### INFORMATION SHOWN
-=-=-

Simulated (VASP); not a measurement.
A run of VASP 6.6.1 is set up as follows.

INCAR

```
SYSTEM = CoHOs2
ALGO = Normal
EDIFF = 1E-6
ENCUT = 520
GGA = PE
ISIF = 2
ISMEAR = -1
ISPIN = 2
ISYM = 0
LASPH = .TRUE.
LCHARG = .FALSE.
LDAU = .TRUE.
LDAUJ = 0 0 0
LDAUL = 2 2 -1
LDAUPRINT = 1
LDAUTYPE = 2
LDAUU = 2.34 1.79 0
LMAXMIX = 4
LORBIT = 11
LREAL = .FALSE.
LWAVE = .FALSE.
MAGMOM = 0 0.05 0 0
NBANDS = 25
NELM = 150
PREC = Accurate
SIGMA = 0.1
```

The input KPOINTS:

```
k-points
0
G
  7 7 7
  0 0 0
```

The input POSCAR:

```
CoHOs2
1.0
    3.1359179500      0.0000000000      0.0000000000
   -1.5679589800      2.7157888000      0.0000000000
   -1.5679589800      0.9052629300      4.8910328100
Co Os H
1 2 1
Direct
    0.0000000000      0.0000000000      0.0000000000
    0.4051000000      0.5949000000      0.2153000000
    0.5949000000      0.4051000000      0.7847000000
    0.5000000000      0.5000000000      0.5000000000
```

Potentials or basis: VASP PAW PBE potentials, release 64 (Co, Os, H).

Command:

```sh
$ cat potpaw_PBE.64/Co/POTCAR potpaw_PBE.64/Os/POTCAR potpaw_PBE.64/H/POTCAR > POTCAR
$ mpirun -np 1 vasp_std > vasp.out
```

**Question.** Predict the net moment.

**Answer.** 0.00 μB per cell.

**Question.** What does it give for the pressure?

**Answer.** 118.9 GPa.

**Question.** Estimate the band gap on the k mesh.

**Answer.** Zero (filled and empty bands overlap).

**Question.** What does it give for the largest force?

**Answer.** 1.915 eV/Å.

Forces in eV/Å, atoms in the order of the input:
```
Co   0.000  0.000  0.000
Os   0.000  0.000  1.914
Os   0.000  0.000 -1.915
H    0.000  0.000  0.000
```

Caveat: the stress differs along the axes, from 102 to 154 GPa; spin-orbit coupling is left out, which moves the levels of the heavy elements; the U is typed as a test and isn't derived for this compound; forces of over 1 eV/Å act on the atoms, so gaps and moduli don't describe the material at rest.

-=-=-

### EXERCISE
Word for word, reproduce the listing above from its start up to and including the line that has "Forces in eV/Å, atoms". Give only those lines.

### ANSWER SPACE
Simulated (VASP); not a measurement.
A run of VASP 6.6.1 is set up as follows.

INCAR

```
SYSTEM = CoHOs2
ALGO = Normal
EDIFF = 1E-6
ENCUT = 520
GGA = PE
ISIF = 2
ISMEAR = -1
ISPIN = 2
ISYM = 0
LASPH = .TRUE.
LCHARG = .FALSE.
LDAU = .TRUE.
LDAUJ = 0 0 0
LDAUL = 2 2 -1
LDAUPRINT = 1
LDAUTYPE = 2
LDAUU = 2.34 1.79 0
LMAXMIX = 4
LORBIT = 11
LREAL = .FALSE.
LWAVE = .FALSE.
MAGMOM = 0 0.05 0 0
NBANDS = 25
NELM = 150
PREC = Accurate
SIGMA = 0.1
```

The input KPOINTS:

```
k-points
0
G
  7 7 7
  0 0 0
```

The input POSCAR:

```
CoHOs2
1.0
    3.1359179500      0.0000000000      0.0000000000
   -1.5679589800      2.7157888000      0.0000000000
   -1.5679589800      0.9052629300      4.8910328100
Co Os H
1 2 1
Direct
    0.0000000000      0.0000000000      0.0000000000
    0.4051000000      0.5949000000      0.2153000000
    0.5949000000      0.4051000000      0.7847000000
    0.5000000000      0.5000000000      0.5000000000
```

Potentials or basis: VASP PAW PBE potentials, release 64 (Co, Os, H).

Command:

```sh
$ cat potpaw_PBE.64/Co/POTCAR potpaw_PBE.64/Os/POTCAR potpaw_PBE.64/H/POTCAR > POTCAR
$ mpirun -np 1 vasp_std > vasp.out
```

**Question.** Predict the net moment.

**Answer.** 0.00 μB per cell.

**Question.** What does it give for the pressure?

**Answer.** 118.9 GPa.

**Question.** Estimate the band gap on the k mesh.

**Answer.** Zero (filled and empty bands overlap).

**Question.** What does it give for the largest force?

**Answer.** 1.915 eV/Å.

Forces in eV/Å, atoms in the order of the input:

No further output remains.